→ **Work task**: The response should consist of the data reproduced word for word.

→ **Extracted material**:
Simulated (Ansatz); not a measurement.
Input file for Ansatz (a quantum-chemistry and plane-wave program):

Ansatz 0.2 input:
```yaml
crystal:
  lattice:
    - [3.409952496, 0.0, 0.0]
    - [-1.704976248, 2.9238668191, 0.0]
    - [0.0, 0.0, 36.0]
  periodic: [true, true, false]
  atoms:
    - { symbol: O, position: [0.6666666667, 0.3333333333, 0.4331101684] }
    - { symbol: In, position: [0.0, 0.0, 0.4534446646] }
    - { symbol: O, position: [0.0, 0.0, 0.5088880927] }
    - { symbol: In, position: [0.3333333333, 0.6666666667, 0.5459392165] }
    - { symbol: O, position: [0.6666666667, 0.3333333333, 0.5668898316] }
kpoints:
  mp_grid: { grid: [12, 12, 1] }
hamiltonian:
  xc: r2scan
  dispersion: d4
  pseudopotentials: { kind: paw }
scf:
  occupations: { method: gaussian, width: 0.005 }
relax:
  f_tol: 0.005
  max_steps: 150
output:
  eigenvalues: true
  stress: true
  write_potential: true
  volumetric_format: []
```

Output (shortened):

→ **Task solution**:
Simulated (Ansatz); not a measurement.
Input file for Ansatz (a quantum-chemistry and plane-wave program):

Ansatz 0.2 input:
```yaml
crystal:
  lattice:
    - [3.409952496, 0.0, 0.0]
    - [-1.704976248, 2.9238668191, 0.0]
    - [0.0, 0.0, 36.0]
  periodic: [true, true, false]
  atoms:
    - { symbol: O, position: [0.6666666667, 0.3333333333, 0.4331101684] }
    - { symbol: In, position: [0.0, 0.0, 0.4534446646] }
    - { symbol: O, position: [0.0, 0.0, 0.5088880927] }
    - { symbol: In, position: [0.3333333333, 0.6666666667, 0.5459392165] }
    - { symbol: O, position: [0.6666666667, 0.3333333333, 0.5668898316] }
kpoints:
  mp_grid: { grid: [12, 12, 1] }
hamiltonian:
  xc: r2scan
  dispersion: d4
  pseudopotentials: { kind: paw }
scf:
  occupations: { method: gaussian, width: 0.005 }
relax:
  f_tol: 0.005
  max_steps: 150
output:
  eigenvalues: true
  stress: true
  write_potential: true
  volumetric_format: []
```

Output (shortened):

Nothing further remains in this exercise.